★ ★ ★ ★

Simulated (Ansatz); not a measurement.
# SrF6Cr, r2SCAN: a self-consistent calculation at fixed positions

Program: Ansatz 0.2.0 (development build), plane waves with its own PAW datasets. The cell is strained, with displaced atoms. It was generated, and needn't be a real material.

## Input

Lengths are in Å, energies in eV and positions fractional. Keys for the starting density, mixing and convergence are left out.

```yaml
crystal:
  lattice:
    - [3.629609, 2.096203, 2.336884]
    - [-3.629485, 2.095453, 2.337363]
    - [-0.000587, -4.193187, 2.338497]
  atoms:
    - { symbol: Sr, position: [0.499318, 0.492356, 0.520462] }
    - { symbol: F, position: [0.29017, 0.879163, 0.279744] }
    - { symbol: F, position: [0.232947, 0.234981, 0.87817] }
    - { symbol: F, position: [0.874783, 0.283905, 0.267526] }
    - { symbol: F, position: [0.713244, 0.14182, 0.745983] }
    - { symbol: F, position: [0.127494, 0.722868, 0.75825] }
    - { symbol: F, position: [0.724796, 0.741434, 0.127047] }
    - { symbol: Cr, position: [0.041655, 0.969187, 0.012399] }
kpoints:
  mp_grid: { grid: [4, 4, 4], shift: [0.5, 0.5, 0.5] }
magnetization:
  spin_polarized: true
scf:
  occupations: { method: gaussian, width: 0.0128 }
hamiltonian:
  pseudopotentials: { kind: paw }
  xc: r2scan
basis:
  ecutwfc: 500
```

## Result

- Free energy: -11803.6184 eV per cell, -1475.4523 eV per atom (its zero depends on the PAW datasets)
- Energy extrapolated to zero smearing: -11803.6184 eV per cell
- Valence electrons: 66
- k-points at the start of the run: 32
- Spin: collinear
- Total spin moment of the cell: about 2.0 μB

★ ★ ★ ★

## Brief
Every record needs to be written out again, exactly as it was given.

## Answer area
Simulated (Ansatz); not a measurement.
# SrF6Cr, r2SCAN: a self-consistent calculation at fixed positions

Program: Ansatz 0.2.0 (development build), plane waves with its own PAW datasets. The cell is strained, with displaced atoms. It was generated, and needn't be a real material.

## Input

Lengths are in Å, energies in eV and positions fractional. Keys for the starting density, mixing and convergence are left out.

```yaml
crystal:
  lattice:
    - [3.629609, 2.096203, 2.336884]
    - [-3.629485, 2.095453, 2.337363]
    - [-0.000587, -4.193187, 2.338497]
  atoms:
    - { symbol: Sr, position: [0.499318, 0.492356, 0.520462] }
    - { symbol: F, position: [0.29017, 0.879163, 0.279744] }
    - { symbol: F, position: [0.232947, 0.234981, 0.87817] }
    - { symbol: F, position: [0.874783, 0.283905, 0.267526] }
    - { symbol: F, position: [0.713244, 0.14182, 0.745983] }
    - { symbol: F, position: [0.127494, 0.722868, 0.75825] }
    - { symbol: F, position: [0.724796, 0.741434, 0.127047] }
    - { symbol: Cr, position: [0.041655, 0.969187, 0.012399] }
kpoints:
  mp_grid: { grid: [4, 4, 4], shift: [0.5, 0.5, 0.5] }
magnetization:
  spin_polarized: true
scf:
  occupations: { method: gaussian, width: 0.0128 }
hamiltonian:
  pseudopotentials: { kind: paw }
  xc: r2scan
basis:
  ecutwfc: 500
```

## Result

- Free energy: -11803.6184 eV per cell, -1475.4523 eV per atom (its zero depends on the PAW datasets)
- Energy extrapolated to zero smearing: -11803.6184 eV per cell
- Valence electrons: 66
- k-points at the start of the run: 32
- Spin: collinear
- Total spin moment of the cell: about 2.0 μB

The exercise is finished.